Segment Open
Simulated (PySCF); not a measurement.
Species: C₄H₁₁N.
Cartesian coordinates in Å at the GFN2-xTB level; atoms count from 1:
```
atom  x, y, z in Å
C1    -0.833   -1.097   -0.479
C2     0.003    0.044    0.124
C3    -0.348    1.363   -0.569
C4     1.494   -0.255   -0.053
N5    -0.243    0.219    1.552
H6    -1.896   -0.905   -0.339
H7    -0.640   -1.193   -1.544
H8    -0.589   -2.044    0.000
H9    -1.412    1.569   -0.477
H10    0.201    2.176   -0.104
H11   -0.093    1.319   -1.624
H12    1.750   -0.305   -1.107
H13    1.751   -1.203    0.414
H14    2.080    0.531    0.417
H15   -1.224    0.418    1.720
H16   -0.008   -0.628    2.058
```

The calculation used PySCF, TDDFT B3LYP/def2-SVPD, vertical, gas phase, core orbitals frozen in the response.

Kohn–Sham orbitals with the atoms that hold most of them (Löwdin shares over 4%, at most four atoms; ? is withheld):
Segment Closed

Task item: Set down the entire listing once more, keeping every line exactly as it reads.

Task output:
Simulated (PySCF); not a measurement.
Species: C₄H₁₁N.
Cartesian coordinates in Å at the GFN2-xTB level; atoms count from 1:
```
atom  x, y, z in Å
C1    -0.833   -1.097   -0.479
C2     0.003    0.044    0.124
C3    -0.348    1.363   -0.569
C4     1.494   -0.255   -0.053
N5    -0.243    0.219    1.552
H6    -1.896   -0.905   -0.339
H7    -0.640   -1.193   -1.544
H8    -0.589   -2.044    0.000
H9    -1.412    1.569   -0.477
H10    0.201    2.176   -0.104
H11   -0.093    1.319   -1.624
H12    1.750   -0.305   -1.107
H13    1.751   -1.203    0.414
H14    2.080    0.531    0.417
H15   -1.224    0.418    1.720
H16   -0.008   -0.628    2.058
```

The calculation used PySCF, TDDFT B3LYP/def2-SVPD, vertical, gas phase, core orbitals frozen in the response.

Kohn–Sham orbitals with the atoms that hold most of them (Löwdin shares over 4%, at most four atoms; ? is withheld):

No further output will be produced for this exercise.